WORK REQUEST>
Given the entries that follow, write out exactly the lines starting at the one containing "# Li2Te2Pt (built" and ending at the one containing "System: Li2Te2Pt (built", both ends included, and only those.

__________

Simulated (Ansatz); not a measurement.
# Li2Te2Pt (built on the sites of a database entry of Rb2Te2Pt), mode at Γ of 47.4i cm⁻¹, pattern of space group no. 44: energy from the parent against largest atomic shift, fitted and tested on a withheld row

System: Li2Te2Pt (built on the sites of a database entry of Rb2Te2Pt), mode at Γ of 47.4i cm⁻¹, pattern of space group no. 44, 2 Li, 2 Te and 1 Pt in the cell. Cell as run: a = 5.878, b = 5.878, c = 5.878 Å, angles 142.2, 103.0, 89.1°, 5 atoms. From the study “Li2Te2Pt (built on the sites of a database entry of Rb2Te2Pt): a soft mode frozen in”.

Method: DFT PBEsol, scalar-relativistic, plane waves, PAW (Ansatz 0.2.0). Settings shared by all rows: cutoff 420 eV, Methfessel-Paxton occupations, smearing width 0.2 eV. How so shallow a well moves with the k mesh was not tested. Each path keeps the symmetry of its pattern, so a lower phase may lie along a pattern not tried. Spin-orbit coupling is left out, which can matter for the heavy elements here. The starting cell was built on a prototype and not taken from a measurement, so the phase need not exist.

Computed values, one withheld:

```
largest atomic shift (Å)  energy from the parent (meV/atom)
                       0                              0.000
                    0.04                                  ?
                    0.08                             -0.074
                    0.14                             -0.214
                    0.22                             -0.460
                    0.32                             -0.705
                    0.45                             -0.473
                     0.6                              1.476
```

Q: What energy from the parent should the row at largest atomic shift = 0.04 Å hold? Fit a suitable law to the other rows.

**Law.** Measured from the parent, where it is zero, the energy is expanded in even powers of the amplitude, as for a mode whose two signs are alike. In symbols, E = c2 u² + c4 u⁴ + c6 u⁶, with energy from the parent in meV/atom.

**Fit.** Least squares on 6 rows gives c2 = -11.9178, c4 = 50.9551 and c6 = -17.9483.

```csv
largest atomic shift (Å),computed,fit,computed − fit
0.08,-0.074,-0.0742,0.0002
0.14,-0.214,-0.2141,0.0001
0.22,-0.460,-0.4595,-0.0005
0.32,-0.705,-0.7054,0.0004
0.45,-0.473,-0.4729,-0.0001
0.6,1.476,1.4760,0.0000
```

__________

ANSWER SECTION>
# Li2Te2Pt (built on the sites of a database entry of Rb2Te2Pt), mode at Γ of 47.4i cm⁻¹, pattern of space group no. 44: energy from the parent against largest atomic shift, fitted and tested on a withheld row

System: Li2Te2Pt (built on the sites of a database entry of Rb2Te2Pt), mode at Γ of 47.4i cm⁻¹, pattern of space group no. 44, 2 Li, 2 Te and 1 Pt in the cell. Cell as run: a = 5.878, b = 5.878, c = 5.878 Å, angles 142.2, 103.0, 89.1°, 5 atoms. From the study “Li2Te2Pt (built on the sites of a database entry of Rb2Te2Pt): a soft mode frozen in”.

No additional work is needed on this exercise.